===== Given entries =====

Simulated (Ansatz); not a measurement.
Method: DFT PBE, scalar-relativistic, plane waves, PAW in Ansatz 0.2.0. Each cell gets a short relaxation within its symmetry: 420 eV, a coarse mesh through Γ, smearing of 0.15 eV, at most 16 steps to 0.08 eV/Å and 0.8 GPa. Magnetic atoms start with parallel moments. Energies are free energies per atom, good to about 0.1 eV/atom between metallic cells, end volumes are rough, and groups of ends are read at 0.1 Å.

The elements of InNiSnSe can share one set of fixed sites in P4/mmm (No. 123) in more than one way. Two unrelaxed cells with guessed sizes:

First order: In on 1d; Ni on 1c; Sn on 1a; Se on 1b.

=====

== Work instruction ==
Restate each of the entries above verbatim.

== Task result ==
Simulated (Ansatz); not a measurement.
Method: DFT PBE, scalar-relativistic, plane waves, PAW in Ansatz 0.2.0. Each cell gets a short relaxation within its symmetry: 420 eV, a coarse mesh through Γ, smearing of 0.15 eV, at most 16 steps to 0.08 eV/Å and 0.8 GPa. Magnetic atoms start with parallel moments. Energies are free energies per atom, good to about 0.1 eV/atom between metallic cells, end volumes are rough, and groups of ends are read at 0.1 Å.

The elements of InNiSnSe can share one set of fixed sites in P4/mmm (No. 123) in more than one way. Two unrelaxed cells with guessed sizes:

First order: In on 1d; Ni on 1c; Sn on 1a; Se on 1b.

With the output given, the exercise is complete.